RECORDS SHOWN —
**********

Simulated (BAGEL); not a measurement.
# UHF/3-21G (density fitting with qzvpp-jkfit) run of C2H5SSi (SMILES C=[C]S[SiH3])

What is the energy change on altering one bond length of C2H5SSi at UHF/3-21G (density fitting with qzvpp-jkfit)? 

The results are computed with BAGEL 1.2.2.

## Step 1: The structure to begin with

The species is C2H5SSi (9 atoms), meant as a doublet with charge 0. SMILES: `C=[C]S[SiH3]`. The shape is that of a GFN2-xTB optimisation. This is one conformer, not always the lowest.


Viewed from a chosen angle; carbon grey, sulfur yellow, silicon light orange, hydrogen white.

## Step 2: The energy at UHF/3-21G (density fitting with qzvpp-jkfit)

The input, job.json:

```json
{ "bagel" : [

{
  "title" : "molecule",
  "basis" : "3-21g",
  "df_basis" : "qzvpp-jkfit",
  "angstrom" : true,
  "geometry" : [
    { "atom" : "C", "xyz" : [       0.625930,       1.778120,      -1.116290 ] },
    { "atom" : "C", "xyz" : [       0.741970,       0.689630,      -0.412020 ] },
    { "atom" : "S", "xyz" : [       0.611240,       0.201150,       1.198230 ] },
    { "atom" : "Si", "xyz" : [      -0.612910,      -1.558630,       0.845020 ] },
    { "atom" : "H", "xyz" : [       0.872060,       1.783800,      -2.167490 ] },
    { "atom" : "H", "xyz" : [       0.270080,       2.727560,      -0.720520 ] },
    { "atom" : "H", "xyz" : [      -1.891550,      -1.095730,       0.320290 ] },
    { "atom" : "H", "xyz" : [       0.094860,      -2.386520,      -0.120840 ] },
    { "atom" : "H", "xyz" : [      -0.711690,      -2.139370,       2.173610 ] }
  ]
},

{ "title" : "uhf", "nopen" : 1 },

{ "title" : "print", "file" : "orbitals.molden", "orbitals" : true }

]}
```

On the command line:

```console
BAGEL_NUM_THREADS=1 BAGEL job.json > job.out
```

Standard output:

**********

WORK ITEM — Go through the data above from its first line and copy each line exactly, stopping once the line with "## Step 1: The structure to begin with" has been copied.

EXERCISE ANSWER —
Simulated (BAGEL); not a measurement.
# UHF/3-21G (density fitting with qzvpp-jkfit) run of C2H5SSi (SMILES C=[C]S[SiH3])

What is the energy change on altering one bond length of C2H5SSi at UHF/3-21G (density fitting with qzvpp-jkfit)? 

The results are computed with BAGEL 1.2.2.

## Step 1: The structure to begin with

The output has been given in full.